· · · · · · ·

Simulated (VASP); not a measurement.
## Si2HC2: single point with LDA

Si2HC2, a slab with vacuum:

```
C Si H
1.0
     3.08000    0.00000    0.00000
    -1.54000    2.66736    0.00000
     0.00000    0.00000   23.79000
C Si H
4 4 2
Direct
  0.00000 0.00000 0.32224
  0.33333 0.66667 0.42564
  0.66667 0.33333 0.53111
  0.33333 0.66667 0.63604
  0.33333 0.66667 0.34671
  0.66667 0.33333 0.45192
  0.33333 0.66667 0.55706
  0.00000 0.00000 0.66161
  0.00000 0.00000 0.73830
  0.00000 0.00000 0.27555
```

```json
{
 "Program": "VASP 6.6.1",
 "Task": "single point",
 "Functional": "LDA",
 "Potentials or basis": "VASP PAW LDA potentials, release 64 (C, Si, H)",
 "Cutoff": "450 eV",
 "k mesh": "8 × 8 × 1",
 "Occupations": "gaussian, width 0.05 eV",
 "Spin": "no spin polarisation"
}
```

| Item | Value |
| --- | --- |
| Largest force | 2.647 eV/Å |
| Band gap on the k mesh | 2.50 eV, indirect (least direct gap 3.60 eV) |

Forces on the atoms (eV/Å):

· · · · · · ·

Give back every line of the material, exactly as written.

# Answer box:
Simulated (VASP); not a measurement.
## Si2HC2: single point with LDA

Si2HC2, a slab with vacuum:

```
C Si H
1.0
     3.08000    0.00000    0.00000
    -1.54000    2.66736    0.00000
     0.00000    0.00000   23.79000
C Si H
4 4 2
Direct
  0.00000 0.00000 0.32224
  0.33333 0.66667 0.42564
  0.66667 0.33333 0.53111
  0.33333 0.66667 0.63604
  0.33333 0.66667 0.34671
  0.66667 0.33333 0.45192
  0.33333 0.66667 0.55706
  0.00000 0.00000 0.66161
  0.00000 0.00000 0.73830
  0.00000 0.00000 0.27555
```

```json
{
 "Program": "VASP 6.6.1",
 "Task": "single point",
 "Functional": "LDA",
 "Potentials or basis": "VASP PAW LDA potentials, release 64 (C, Si, H)",
 "Cutoff": "450 eV",
 "k mesh": "8 × 8 × 1",
 "Occupations": "gaussian, width 0.05 eV",
 "Spin": "no spin polarisation"
}
```

| Item | Value |
| --- | --- |
| Largest force | 2.647 eV/Å |
| Band gap on the k mesh | 2.50 eV, indirect (least direct gap 3.60 eV) |

Forces on the atoms (eV/Å):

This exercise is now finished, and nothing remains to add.